◆ WORK INSTRUCTION: A verbatim copy of every entry is required. Produce it now.

◆ EXTRACTED INFORMATION:
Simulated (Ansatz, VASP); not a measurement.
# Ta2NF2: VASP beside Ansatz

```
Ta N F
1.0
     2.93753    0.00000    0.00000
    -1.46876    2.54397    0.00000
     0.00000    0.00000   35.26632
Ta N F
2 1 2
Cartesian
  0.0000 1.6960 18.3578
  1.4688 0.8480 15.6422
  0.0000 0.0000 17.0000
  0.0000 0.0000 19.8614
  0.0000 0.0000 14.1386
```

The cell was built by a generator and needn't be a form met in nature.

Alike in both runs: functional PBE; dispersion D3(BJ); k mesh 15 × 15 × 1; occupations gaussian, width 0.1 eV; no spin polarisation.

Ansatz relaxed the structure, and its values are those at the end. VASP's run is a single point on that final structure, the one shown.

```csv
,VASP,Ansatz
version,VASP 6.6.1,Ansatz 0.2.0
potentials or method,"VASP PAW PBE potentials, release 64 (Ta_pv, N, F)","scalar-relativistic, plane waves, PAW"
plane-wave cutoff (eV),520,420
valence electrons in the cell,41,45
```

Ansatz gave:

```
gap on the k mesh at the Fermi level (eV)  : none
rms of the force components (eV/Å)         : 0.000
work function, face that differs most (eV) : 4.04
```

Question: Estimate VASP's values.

◆ EXERCISE RESULT:
Simulated (Ansatz, VASP); not a measurement.
# Ta2NF2: VASP beside Ansatz

```
Ta N F
1.0
     2.93753    0.00000    0.00000
    -1.46876    2.54397    0.00000
     0.00000    0.00000   35.26632
Ta N F
2 1 2
Cartesian
  0.0000 1.6960 18.3578
  1.4688 0.8480 15.6422
  0.0000 0.0000 17.0000
  0.0000 0.0000 19.8614
  0.0000 0.0000 14.1386
```

The cell was built by a generator and needn't be a form met in nature.

Alike in both runs: functional PBE; dispersion D3(BJ); k mesh 15 × 15 × 1; occupations gaussian, width 0.1 eV; no spin polarisation.

Ansatz relaxed the structure, and its values are those at the end. VASP's run is a single point on that final structure, the one shown.

```csv
,VASP,Ansatz
version,VASP 6.6.1,Ansatz 0.2.0
potentials or method,"VASP PAW PBE potentials, release 64 (Ta_pv, N, F)","scalar-relativistic, plane waves, PAW"
plane-wave cutoff (eV),520,420
valence electrons in the cell,41,45
```

Ansatz gave:

```
gap on the k mesh at the Fermi level (eV)  : none
rms of the force components (eV/Å)         : 0.000
work function, face that differs most (eV) : 4.04
```

Question: Estimate VASP's values.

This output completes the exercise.